++++

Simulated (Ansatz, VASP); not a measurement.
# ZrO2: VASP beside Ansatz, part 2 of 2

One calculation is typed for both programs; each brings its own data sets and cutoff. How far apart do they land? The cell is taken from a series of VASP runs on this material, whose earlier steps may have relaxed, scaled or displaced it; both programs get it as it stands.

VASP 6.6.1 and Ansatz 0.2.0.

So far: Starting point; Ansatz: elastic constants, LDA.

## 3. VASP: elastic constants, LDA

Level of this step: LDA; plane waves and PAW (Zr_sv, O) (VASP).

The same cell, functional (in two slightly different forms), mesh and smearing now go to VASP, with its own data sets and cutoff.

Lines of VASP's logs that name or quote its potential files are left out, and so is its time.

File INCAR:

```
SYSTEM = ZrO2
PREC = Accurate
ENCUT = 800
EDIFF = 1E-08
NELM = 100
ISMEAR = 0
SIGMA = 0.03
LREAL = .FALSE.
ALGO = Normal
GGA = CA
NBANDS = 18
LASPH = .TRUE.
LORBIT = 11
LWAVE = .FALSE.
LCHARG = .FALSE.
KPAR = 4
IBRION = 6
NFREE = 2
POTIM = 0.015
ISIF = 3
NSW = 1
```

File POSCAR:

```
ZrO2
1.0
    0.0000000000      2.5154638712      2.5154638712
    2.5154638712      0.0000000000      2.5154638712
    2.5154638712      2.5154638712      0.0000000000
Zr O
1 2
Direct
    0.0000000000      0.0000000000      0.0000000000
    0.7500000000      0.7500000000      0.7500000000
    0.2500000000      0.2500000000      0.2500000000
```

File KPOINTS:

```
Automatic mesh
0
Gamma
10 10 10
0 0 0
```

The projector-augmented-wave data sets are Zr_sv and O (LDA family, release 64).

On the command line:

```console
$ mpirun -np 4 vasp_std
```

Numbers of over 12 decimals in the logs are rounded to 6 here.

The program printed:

++++

Print the records verbatim, stopping after the "Numbers of over" line.

Simulated (Ansatz, VASP); not a measurement.
# ZrO2: VASP beside Ansatz, part 2 of 2

One calculation is typed for both programs; each brings its own data sets and cutoff. How far apart do they land? The cell is taken from a series of VASP runs on this material, whose earlier steps may have relaxed, scaled or displaced it; both programs get it as it stands.

VASP 6.6.1 and Ansatz 0.2.0.

So far: Starting point; Ansatz: elastic constants, LDA.

## 3. VASP: elastic constants, LDA

Level of this step: LDA; plane waves and PAW (Zr_sv, O) (VASP).

The same cell, functional (in two slightly different forms), mesh and smearing now go to VASP, with its own data sets and cutoff.

Lines of VASP's logs that name or quote its potential files are left out, and so is its time.

File INCAR:

```
SYSTEM = ZrO2
PREC = Accurate
ENCUT = 800
EDIFF = 1E-08
NELM = 100
ISMEAR = 0
SIGMA = 0.03
LREAL = .FALSE.
ALGO = Normal
GGA = CA
NBANDS = 18
LASPH = .TRUE.
LORBIT = 11
LWAVE = .FALSE.
LCHARG = .FALSE.
KPAR = 4
IBRION = 6
NFREE = 2
POTIM = 0.015
ISIF = 3
NSW = 1
```

File POSCAR:

```
ZrO2
1.0
    0.0000000000      2.5154638712      2.5154638712
    2.5154638712      0.0000000000      2.5154638712
    2.5154638712      2.5154638712      0.0000000000
Zr O
1 2
Direct
    0.0000000000      0.0000000000      0.0000000000
    0.7500000000      0.7500000000      0.7500000000
    0.2500000000      0.2500000000      0.2500000000
```

File KPOINTS:

```
Automatic mesh
0
Gamma
10 10 10
0 0 0
```

The projector-augmented-wave data sets are Zr_sv and O (LDA family, release 64).

On the command line:

```console
$ mpirun -np 4 vasp_std
```

Numbers of over 12 decimals in the logs are rounded to 6 here.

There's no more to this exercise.